DATA SUPPLIED ::
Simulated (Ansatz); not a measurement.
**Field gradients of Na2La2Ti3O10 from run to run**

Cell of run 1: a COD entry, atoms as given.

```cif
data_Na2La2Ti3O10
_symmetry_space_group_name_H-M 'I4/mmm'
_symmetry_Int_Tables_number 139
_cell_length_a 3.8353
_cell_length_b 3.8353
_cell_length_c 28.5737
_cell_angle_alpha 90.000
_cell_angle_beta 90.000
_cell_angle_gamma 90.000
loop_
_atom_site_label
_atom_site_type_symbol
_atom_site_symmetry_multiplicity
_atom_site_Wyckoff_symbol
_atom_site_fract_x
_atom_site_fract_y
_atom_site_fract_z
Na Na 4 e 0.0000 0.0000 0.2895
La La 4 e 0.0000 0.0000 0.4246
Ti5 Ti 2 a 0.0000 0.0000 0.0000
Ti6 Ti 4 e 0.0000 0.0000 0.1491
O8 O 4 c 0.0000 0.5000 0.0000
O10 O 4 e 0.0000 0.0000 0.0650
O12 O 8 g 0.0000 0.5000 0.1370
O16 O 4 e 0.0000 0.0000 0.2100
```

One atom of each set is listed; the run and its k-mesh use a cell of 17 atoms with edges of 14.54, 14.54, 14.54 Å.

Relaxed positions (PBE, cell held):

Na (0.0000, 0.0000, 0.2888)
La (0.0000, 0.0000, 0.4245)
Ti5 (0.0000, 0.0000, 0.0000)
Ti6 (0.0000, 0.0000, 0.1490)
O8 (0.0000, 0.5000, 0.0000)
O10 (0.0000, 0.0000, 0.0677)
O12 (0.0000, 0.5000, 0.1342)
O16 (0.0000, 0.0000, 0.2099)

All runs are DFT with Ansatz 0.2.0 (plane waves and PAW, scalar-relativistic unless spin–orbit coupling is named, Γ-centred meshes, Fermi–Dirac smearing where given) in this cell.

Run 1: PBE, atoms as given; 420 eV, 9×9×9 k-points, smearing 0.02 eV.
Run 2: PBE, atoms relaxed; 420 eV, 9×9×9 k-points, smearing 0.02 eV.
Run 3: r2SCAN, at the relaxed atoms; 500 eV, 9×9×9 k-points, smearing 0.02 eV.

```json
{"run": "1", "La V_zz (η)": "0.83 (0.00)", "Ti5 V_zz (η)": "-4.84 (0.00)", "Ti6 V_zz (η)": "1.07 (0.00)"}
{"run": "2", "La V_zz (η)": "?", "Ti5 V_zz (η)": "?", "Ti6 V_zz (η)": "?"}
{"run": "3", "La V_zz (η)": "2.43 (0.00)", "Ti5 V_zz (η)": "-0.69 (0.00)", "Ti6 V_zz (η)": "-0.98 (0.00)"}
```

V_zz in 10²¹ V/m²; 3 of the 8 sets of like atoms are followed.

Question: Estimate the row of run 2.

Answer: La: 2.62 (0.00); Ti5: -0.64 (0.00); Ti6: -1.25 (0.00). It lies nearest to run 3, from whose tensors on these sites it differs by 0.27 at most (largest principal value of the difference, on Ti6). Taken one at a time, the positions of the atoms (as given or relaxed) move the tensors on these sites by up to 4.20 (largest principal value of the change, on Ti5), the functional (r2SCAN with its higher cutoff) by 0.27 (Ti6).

ACTIVITY ::
Here the output must be the lines above from the line with "O12 (0.0000, 0.5000, 0.1342)" to the line with "Question: Estimate the row of run 2.", both included, duplicated word for word and nothing else.

PROBLEM SOLUTION ::
O12 (0.0000, 0.5000, 0.1342)
O16 (0.0000, 0.0000, 0.2099)

All runs are DFT with Ansatz 0.2.0 (plane waves and PAW, scalar-relativistic unless spin–orbit coupling is named, Γ-centred meshes, Fermi–Dirac smearing where given) in this cell.

Run 1: PBE, atoms as given; 420 eV, 9×9×9 k-points, smearing 0.02 eV.
Run 2: PBE, atoms relaxed; 420 eV, 9×9×9 k-points, smearing 0.02 eV.
Run 3: r2SCAN, at the relaxed atoms; 500 eV, 9×9×9 k-points, smearing 0.02 eV.

```json
{"run": "1", "La V_zz (η)": "0.83 (0.00)", "Ti5 V_zz (η)": "-4.84 (0.00)", "Ti6 V_zz (η)": "1.07 (0.00)"}
{"run": "2", "La V_zz (η)": "?", "Ti5 V_zz (η)": "?", "Ti6 V_zz (η)": "?"}
{"run": "3", "La V_zz (η)": "2.43 (0.00)", "Ti5 V_zz (η)": "-0.69 (0.00)", "Ti6 V_zz (η)": "-0.98 (0.00)"}
```

V_zz in 10²¹ V/m²; 3 of the 8 sets of like atoms are followed.

Question: Estimate the row of run 2.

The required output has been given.